^^^^^^^^^^^^^^^^

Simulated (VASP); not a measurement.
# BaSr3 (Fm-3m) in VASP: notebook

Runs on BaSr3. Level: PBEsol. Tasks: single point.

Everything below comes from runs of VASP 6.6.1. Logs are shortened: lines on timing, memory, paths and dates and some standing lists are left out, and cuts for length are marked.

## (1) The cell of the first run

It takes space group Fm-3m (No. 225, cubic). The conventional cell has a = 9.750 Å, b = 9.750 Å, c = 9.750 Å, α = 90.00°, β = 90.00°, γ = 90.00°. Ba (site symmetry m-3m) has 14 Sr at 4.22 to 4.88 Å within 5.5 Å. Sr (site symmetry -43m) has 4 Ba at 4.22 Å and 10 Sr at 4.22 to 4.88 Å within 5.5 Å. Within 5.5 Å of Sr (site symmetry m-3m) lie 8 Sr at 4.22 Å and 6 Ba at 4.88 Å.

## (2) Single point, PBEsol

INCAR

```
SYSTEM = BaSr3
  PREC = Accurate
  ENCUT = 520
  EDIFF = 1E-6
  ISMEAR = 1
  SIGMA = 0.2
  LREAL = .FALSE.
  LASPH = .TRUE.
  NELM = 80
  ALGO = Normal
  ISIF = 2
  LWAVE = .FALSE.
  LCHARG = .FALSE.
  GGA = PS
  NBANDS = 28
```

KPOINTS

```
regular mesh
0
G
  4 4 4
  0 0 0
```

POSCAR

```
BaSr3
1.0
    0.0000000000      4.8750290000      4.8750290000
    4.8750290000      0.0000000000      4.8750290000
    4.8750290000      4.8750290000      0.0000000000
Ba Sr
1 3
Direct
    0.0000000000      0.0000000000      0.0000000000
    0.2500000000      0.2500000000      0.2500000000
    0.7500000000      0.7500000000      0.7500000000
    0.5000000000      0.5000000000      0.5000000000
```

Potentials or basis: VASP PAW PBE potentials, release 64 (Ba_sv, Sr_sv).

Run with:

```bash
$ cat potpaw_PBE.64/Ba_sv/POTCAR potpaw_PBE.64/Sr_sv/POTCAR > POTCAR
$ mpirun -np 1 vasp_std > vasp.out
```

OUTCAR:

^^^^^^^^^^^^^^^^

Copy out the entries above exactly as given, starting at the top and ending with the line containing "## (1) The cell of the first run"; include both and nothing more.

■ EXERCISE SOLUTION
Simulated (VASP); not a measurement.
# BaSr3 (Fm-3m) in VASP: notebook

Runs on BaSr3. Level: PBEsol. Tasks: single point.

Everything below comes from runs of VASP 6.6.1. Logs are shortened: lines on timing, memory, paths and dates and some standing lists are left out, and cuts for length are marked.

## (1) The cell of the first run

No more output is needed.